### Information provided
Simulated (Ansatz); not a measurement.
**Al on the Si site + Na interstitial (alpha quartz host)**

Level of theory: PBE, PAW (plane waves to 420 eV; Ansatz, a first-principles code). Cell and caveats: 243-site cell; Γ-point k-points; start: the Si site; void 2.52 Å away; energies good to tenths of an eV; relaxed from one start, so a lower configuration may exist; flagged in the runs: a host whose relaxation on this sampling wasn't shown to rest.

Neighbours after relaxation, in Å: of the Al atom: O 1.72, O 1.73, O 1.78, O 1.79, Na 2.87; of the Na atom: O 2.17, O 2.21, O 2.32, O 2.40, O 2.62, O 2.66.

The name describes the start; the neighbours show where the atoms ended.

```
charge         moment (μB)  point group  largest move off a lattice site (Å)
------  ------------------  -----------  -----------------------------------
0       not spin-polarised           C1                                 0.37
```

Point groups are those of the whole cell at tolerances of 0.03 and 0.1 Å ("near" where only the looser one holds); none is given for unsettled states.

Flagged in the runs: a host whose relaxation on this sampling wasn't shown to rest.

### Assignment
Reproduce exactly the stretch of the material above that starts at the line with "Neighbours after relaxation, in" and ends at the line with "Point groups are", both included, and nothing else.

### Worked solution
Neighbours after relaxation, in Å: of the Al atom: O 1.72, O 1.73, O 1.78, O 1.79, Na 2.87; of the Na atom: O 2.17, O 2.21, O 2.32, O 2.40, O 2.62, O 2.66.

The name describes the start; the neighbours show where the atoms ended.

```
charge         moment (μB)  point group  largest move off a lattice site (Å)
------  ------------------  -----------  -----------------------------------
0       not spin-polarised           C1                                 0.37
```

Point groups are those of the whole cell at tolerances of 0.03 and 0.1 Å ("near" where only the looser one holds); none is given for unsettled states.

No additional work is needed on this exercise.